-- DATA FOR ANALYSIS follows --

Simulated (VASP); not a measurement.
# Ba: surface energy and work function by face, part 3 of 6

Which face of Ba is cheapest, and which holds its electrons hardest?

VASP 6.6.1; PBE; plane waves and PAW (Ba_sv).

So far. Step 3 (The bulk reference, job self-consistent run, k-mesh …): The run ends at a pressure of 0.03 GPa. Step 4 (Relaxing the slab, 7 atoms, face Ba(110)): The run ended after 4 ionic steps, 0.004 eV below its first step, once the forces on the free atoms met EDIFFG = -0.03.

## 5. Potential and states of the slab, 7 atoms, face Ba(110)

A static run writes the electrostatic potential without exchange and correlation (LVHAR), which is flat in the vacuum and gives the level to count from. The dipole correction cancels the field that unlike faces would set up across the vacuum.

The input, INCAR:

-- DATA FOR ANALYSIS concluded --

The answer should consist of the full listing, repeated exactly.

Simulated (VASP); not a measurement.
# Ba: surface energy and work function by face, part 3 of 6

Which face of Ba is cheapest, and which holds its electrons hardest?

VASP 6.6.1; PBE; plane waves and PAW (Ba_sv).

So far. Step 3 (The bulk reference, job self-consistent run, k-mesh …): The run ends at a pressure of 0.03 GPa. Step 4 (Relaxing the slab, 7 atoms, face Ba(110)): The run ended after 4 ionic steps, 0.004 eV below its first step, once the forces on the free atoms met EDIFFG = -0.03.

## 5. Potential and states of the slab, 7 atoms, face Ba(110)

A static run writes the electrostatic potential without exchange and correlation (LVHAR), which is flat in the vacuum and gives the level to count from. The dipole correction cancels the field that unlike faces would set up across the vacuum.

The input, INCAR:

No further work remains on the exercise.